************

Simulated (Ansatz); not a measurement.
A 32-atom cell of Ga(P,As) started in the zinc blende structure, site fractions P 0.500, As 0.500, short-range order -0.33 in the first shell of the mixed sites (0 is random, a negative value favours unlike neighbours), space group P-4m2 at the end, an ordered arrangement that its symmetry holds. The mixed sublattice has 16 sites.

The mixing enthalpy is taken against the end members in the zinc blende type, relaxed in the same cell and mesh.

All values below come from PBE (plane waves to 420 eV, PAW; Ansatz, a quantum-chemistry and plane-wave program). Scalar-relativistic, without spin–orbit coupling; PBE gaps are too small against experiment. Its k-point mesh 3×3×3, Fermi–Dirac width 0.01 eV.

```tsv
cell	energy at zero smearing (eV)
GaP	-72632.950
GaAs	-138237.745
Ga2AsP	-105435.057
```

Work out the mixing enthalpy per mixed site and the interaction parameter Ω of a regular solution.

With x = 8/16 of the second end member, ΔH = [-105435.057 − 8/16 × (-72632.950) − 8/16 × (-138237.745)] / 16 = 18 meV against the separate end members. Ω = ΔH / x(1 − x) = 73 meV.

************

◆ **BRIEF**:
Exact reproduction of the lines from the top of the material through the line where "Work out the" appears is required, both boundary lines included, with no other output.

◆ **YOUR RESPONSE**:
Simulated (Ansatz); not a measurement.
A 32-atom cell of Ga(P,As) started in the zinc blende structure, site fractions P 0.500, As 0.500, short-range order -0.33 in the first shell of the mixed sites (0 is random, a negative value favours unlike neighbours), space group P-4m2 at the end, an ordered arrangement that its symmetry holds. The mixed sublattice has 16 sites.

The mixing enthalpy is taken against the end members in the zinc blende type, relaxed in the same cell and mesh.

All values below come from PBE (plane waves to 420 eV, PAW; Ansatz, a quantum-chemistry and plane-wave program). Scalar-relativistic, without spin–orbit coupling; PBE gaps are too small against experiment. Its k-point mesh 3×3×3, Fermi–Dirac width 0.01 eV.

```tsv
cell	energy at zero smearing (eV)
GaP	-72632.950
GaAs	-138237.745
Ga2AsP	-105435.057
```

Work out the mixing enthalpy per mixed site and the interaction parameter Ω of a regular solution.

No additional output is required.